■ **ACTIVITY**
Copy the records below word for word. Stop after the line that contains "## Step 1: Starting point".

■ **DATASET EXCERPTS**
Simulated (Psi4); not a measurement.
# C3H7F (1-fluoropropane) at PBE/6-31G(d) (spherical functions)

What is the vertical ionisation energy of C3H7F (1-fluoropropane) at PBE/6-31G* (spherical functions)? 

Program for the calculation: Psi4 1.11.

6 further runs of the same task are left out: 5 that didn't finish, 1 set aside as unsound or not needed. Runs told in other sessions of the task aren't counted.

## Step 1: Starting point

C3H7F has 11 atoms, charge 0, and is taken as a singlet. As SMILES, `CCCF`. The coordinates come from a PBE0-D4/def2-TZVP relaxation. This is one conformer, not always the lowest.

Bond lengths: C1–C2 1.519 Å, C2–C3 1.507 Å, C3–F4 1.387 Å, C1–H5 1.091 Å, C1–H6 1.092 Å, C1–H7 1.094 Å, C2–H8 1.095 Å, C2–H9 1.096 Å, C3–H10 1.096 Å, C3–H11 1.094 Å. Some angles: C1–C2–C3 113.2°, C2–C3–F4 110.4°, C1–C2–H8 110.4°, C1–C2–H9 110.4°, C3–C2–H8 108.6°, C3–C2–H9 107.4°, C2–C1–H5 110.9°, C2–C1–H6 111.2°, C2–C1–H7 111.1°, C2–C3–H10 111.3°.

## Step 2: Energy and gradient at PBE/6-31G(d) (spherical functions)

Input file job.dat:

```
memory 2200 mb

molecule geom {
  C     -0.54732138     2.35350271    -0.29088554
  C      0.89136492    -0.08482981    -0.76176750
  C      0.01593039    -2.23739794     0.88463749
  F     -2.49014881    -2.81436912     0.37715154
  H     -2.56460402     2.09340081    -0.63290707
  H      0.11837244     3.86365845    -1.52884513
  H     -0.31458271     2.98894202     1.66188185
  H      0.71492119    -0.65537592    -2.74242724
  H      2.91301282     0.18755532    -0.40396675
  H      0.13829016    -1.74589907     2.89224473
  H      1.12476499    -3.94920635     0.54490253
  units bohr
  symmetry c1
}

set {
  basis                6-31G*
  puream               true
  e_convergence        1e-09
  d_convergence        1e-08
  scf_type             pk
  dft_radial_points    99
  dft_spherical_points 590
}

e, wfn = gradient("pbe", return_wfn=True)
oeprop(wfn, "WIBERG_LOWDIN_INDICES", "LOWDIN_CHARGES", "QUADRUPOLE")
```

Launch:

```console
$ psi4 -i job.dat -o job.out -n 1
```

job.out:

■ **EXERCISE RESULT**
Simulated (Psi4); not a measurement.
# C3H7F (1-fluoropropane) at PBE/6-31G(d) (spherical functions)

What is the vertical ionisation energy of C3H7F (1-fluoropropane) at PBE/6-31G* (spherical functions)? 

Program for the calculation: Psi4 1.11.

6 further runs of the same task are left out: 5 that didn't finish, 1 set aside as unsound or not needed. Runs told in other sessions of the task aren't counted.

## Step 1: Starting point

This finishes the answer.